◇ ◇ ◇ ◇ ◇ ◇ ◇

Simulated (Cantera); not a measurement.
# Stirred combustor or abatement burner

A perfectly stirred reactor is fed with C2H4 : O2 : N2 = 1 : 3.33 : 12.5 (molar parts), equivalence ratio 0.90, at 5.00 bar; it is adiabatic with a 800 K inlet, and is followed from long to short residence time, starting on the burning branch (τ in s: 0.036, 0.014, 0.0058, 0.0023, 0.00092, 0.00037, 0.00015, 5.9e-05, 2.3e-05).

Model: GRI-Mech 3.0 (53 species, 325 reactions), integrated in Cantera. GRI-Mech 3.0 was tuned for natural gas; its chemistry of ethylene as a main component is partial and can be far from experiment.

◇ ◇ ◇ ◇ ◇ ◇ ◇

=== Requirement ===
Go through the records and repeat each one exactly as written.

=== Your response ===
Simulated (Cantera); not a measurement.
# Stirred combustor or abatement burner

A perfectly stirred reactor is fed with C2H4 : O2 : N2 = 1 : 3.33 : 12.5 (molar parts), equivalence ratio 0.90, at 5.00 bar; it is adiabatic with a 800 K inlet, and is followed from long to short residence time, starting on the burning branch (τ in s: 0.036, 0.014, 0.0058, 0.0023, 0.00092, 0.00037, 0.00015, 5.9e-05, 2.3e-05).

Model: GRI-Mech 3.0 (53 species, 325 reactions), integrated in Cantera. GRI-Mech 3.0 was tuned for natural gas; its chemistry of ethylene as a main component is partial and can be far from experiment.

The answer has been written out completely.